------------

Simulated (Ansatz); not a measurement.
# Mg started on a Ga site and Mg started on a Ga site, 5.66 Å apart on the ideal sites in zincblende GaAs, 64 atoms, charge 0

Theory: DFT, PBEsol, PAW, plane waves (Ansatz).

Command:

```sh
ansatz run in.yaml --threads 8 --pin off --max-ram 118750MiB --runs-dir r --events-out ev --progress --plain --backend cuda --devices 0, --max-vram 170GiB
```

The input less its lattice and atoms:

------------

_ASSIGNED TASK:_
Type out the entries again, word for word.

_WRITTEN REPLY:_
Simulated (Ansatz); not a measurement.
# Mg started on a Ga site and Mg started on a Ga site, 5.66 Å apart on the ideal sites in zincblende GaAs, 64 atoms, charge 0

Theory: DFT, PBEsol, PAW, plane waves (Ansatz).

Command:

```sh
ansatz run in.yaml --threads 8 --pin off --max-ram 118750MiB --runs-dir r --events-out ev --progress --plain --backend cuda --devices 0, --max-vram 170GiB
```

The input less its lattice and atoms:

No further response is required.